## REQUIREMENT:
Restate, word for word, the lines from the opening line of the data through the line containing "- Hamiltonian: the", both included, and nothing else.

## GIVEN RECORDS:
==================================================
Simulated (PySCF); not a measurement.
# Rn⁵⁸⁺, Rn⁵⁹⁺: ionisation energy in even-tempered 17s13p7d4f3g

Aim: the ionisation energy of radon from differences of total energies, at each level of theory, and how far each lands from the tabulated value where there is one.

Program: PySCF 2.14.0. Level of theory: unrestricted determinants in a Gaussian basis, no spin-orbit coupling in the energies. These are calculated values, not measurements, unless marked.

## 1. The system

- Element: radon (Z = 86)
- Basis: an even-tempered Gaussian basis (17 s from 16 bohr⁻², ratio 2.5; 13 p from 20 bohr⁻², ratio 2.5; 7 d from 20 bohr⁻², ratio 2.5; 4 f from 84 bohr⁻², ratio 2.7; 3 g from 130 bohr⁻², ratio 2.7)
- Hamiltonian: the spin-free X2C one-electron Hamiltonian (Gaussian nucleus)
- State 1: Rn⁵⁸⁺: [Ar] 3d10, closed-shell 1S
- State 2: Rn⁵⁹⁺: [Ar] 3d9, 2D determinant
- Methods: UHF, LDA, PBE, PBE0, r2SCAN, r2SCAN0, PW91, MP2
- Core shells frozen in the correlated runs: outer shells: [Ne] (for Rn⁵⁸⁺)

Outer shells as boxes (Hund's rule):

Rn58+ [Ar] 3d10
==================================================

## WRITTEN ANSWER:
Simulated (PySCF); not a measurement.
# Rn⁵⁸⁺, Rn⁵⁹⁺: ionisation energy in even-tempered 17s13p7d4f3g

Aim: the ionisation energy of radon from differences of total energies, at each level of theory, and how far each lands from the tabulated value where there is one.

Program: PySCF 2.14.0. Level of theory: unrestricted determinants in a Gaussian basis, no spin-orbit coupling in the energies. These are calculated values, not measurements, unless marked.

## 1. The system

- Element: radon (Z = 86)
- Basis: an even-tempered Gaussian basis (17 s from 16 bohr⁻², ratio 2.5; 13 p from 20 bohr⁻², ratio 2.5; 7 d from 20 bohr⁻², ratio 2.5; 4 f from 84 bohr⁻², ratio 2.7; 3 g from 130 bohr⁻², ratio 2.7)
- Hamiltonian: the spin-free X2C one-electron Hamiltonian (Gaussian nucleus)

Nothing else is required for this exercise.